[Data section — start]

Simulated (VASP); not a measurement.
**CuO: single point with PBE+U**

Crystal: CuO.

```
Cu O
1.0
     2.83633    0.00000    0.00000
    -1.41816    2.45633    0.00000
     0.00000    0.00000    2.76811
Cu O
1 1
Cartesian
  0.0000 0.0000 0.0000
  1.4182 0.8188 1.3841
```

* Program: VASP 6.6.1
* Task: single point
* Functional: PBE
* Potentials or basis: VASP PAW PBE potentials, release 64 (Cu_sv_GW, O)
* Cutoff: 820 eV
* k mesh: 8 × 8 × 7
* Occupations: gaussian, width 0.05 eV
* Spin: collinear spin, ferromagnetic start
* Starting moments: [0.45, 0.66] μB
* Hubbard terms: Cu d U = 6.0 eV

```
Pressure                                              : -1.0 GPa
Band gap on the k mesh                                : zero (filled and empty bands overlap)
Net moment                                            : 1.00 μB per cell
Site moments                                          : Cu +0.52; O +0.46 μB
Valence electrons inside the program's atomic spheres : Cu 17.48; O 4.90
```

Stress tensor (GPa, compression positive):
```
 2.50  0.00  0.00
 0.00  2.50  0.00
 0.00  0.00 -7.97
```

[Data section — finish]

*Work instruction*. Having read the records above, reproduce each one exactly.

*Task response*.
Simulated (VASP); not a measurement.
**CuO: single point with PBE+U**

Crystal: CuO.

```
Cu O
1.0
     2.83633    0.00000    0.00000
    -1.41816    2.45633    0.00000
     0.00000    0.00000    2.76811
Cu O
1 1
Cartesian
  0.0000 0.0000 0.0000
  1.4182 0.8188 1.3841
```

* Program: VASP 6.6.1
* Task: single point
* Functional: PBE
* Potentials or basis: VASP PAW PBE potentials, release 64 (Cu_sv_GW, O)
* Cutoff: 820 eV
* k mesh: 8 × 8 × 7
* Occupations: gaussian, width 0.05 eV
* Spin: collinear spin, ferromagnetic start
* Starting moments: [0.45, 0.66] μB
* Hubbard terms: Cu d U = 6.0 eV

```
Pressure                                              : -1.0 GPa
Band gap on the k mesh                                : zero (filled and empty bands overlap)
Net moment                                            : 1.00 μB per cell
Site moments                                          : Cu +0.52; O +0.46 μB
Valence electrons inside the program's atomic spheres : Cu 17.48; O 4.90
```

Stress tensor (GPa, compression positive):
```
 2.50  0.00  0.00
 0.00  2.50  0.00
 0.00  0.00 -7.97
```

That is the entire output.